Entries shown:
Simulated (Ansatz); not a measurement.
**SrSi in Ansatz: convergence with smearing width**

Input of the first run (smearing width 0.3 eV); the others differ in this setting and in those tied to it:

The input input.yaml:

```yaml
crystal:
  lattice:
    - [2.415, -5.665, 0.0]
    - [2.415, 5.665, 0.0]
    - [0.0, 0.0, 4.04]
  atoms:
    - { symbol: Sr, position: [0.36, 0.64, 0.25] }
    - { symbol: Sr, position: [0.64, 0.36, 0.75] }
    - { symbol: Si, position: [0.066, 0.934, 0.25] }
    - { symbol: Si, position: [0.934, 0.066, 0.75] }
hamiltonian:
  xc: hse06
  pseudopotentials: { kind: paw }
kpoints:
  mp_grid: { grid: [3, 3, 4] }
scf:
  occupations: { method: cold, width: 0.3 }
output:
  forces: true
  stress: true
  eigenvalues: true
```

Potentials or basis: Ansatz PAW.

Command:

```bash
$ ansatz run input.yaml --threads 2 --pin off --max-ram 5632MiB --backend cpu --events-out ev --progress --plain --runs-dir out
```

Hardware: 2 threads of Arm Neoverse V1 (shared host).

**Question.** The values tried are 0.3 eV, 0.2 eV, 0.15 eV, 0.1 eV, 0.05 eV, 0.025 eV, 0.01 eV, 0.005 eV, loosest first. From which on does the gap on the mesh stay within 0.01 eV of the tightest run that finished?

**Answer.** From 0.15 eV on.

Activity:
Given the data above, transcribe exactly the lines from the one containing "with smearing width**" down to the one containing "run that finished?", and no others.

Exercise output:
**SrSi in Ansatz: convergence with smearing width**

Input of the first run (smearing width 0.3 eV); the others differ in this setting and in those tied to it:

The input input.yaml:

```yaml
crystal:
  lattice:
    - [2.415, -5.665, 0.0]
    - [2.415, 5.665, 0.0]
    - [0.0, 0.0, 4.04]
  atoms:
    - { symbol: Sr, position: [0.36, 0.64, 0.25] }
    - { symbol: Sr, position: [0.64, 0.36, 0.75] }
    - { symbol: Si, position: [0.066, 0.934, 0.25] }
    - { symbol: Si, position: [0.934, 0.066, 0.75] }
hamiltonian:
  xc: hse06
  pseudopotentials: { kind: paw }
kpoints:
  mp_grid: { grid: [3, 3, 4] }
scf:
  occupations: { method: cold, width: 0.3 }
output:
  forces: true
  stress: true
  eigenvalues: true
```

Potentials or basis: Ansatz PAW.

Command:

```bash
$ ansatz run input.yaml --threads 2 --pin off --max-ram 5632MiB --backend cpu --events-out ev --progress --plain --runs-dir out
```

Hardware: 2 threads of Arm Neoverse V1 (shared host).

**Question.** The values tried are 0.3 eV, 0.2 eV, 0.15 eV, 0.1 eV, 0.05 eV, 0.025 eV, 0.01 eV, 0.005 eV, loosest first. From which on does the gap on the mesh stay within 0.01 eV of the tightest run that finished?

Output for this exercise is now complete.